→ **Activity**: What is needed here is an exact copy of all the data.

◆ ◆ ◆ ◆ ◆ ◆ ◆
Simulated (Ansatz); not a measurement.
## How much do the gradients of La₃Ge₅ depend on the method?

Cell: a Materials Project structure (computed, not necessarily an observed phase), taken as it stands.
◆ ◆ ◆ ◆ ◆ ◆ ◆

→ **Exercise response**:
Simulated (Ansatz); not a measurement.
## How much do the gradients of La₃Ge₅ depend on the method?

Cell: a Materials Project structure (computed, not necessarily an observed phase), taken as it stands.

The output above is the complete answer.